[Start of Attachment]

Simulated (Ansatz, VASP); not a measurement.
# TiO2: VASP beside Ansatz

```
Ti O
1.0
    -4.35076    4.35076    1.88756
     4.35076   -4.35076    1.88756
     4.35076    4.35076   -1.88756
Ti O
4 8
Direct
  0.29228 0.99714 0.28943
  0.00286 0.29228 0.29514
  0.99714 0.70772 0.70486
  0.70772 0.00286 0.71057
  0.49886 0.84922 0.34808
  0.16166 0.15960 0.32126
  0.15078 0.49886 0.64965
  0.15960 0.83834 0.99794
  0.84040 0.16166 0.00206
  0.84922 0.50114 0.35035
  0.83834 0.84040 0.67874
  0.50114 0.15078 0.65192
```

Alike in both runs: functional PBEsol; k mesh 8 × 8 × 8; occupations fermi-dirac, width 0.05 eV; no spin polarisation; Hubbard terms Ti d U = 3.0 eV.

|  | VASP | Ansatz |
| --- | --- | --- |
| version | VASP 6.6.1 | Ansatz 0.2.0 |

[End of Attachment]

• **ACTION ITEM**:
Output the material above in full. Change nothing.

• **WRITTEN REPLY**:
Simulated (Ansatz, VASP); not a measurement.
# TiO2: VASP beside Ansatz

```
Ti O
1.0
    -4.35076    4.35076    1.88756
     4.35076   -4.35076    1.88756
     4.35076    4.35076   -1.88756
Ti O
4 8
Direct
  0.29228 0.99714 0.28943
  0.00286 0.29228 0.29514
  0.99714 0.70772 0.70486
  0.70772 0.00286 0.71057
  0.49886 0.84922 0.34808
  0.16166 0.15960 0.32126
  0.15078 0.49886 0.64965
  0.15960 0.83834 0.99794
  0.84040 0.16166 0.00206
  0.84922 0.50114 0.35035
  0.83834 0.84040 0.67874
  0.50114 0.15078 0.65192
```

Alike in both runs: functional PBEsol; k mesh 8 × 8 × 8; occupations fermi-dirac, width 0.05 eV; no spin polarisation; Hubbard terms Ti d U = 3.0 eV.

|  | VASP | Ansatz |
| --- | --- | --- |
| version | VASP 6.6.1 | Ansatz 0.2.0 |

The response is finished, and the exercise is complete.